Dataset records below:

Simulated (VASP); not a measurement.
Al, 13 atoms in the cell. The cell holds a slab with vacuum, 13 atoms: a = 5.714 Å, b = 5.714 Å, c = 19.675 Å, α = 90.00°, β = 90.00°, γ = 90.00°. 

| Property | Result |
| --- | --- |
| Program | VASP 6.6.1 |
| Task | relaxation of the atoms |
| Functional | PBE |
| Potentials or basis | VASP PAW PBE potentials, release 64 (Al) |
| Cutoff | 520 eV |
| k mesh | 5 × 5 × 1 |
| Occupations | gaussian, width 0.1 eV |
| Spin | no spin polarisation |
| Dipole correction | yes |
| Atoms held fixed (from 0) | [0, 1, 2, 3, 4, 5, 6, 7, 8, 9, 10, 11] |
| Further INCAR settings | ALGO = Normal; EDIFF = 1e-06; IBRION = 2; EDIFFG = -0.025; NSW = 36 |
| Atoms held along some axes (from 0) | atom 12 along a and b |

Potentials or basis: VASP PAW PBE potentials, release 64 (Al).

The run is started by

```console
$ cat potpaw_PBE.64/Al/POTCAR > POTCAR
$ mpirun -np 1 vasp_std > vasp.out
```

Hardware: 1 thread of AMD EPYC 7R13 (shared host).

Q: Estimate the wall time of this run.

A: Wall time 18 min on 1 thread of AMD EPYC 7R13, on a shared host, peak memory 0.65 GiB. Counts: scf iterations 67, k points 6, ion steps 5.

End of Dataset records.

__Exercise__. Copy the material above word for word, taking the first line, the line containing "Q: Estimate the wall time of this run.", and every line between them, and nothing else.

__Response box__.
Simulated (VASP); not a measurement.
Al, 13 atoms in the cell. The cell holds a slab with vacuum, 13 atoms: a = 5.714 Å, b = 5.714 Å, c = 19.675 Å, α = 90.00°, β = 90.00°, γ = 90.00°. 

| Property | Result |
| --- | --- |
| Program | VASP 6.6.1 |
| Task | relaxation of the atoms |
| Functional | PBE |
| Potentials or basis | VASP PAW PBE potentials, release 64 (Al) |
| Cutoff | 520 eV |
| k mesh | 5 × 5 × 1 |
| Occupations | gaussian, width 0.1 eV |
| Spin | no spin polarisation |
| Dipole correction | yes |
| Atoms held fixed (from 0) | [0, 1, 2, 3, 4, 5, 6, 7, 8, 9, 10, 11] |
| Further INCAR settings | ALGO = Normal; EDIFF = 1e-06; IBRION = 2; EDIFFG = -0.025; NSW = 36 |
| Atoms held along some axes (from 0) | atom 12 along a and b |

Potentials or basis: VASP PAW PBE potentials, release 64 (Al).

The run is started by

```console
$ cat potpaw_PBE.64/Al/POTCAR > POTCAR
$ mpirun -np 1 vasp_std > vasp.out
```

Hardware: 1 thread of AMD EPYC 7R13 (shared host).

Q: Estimate the wall time of this run.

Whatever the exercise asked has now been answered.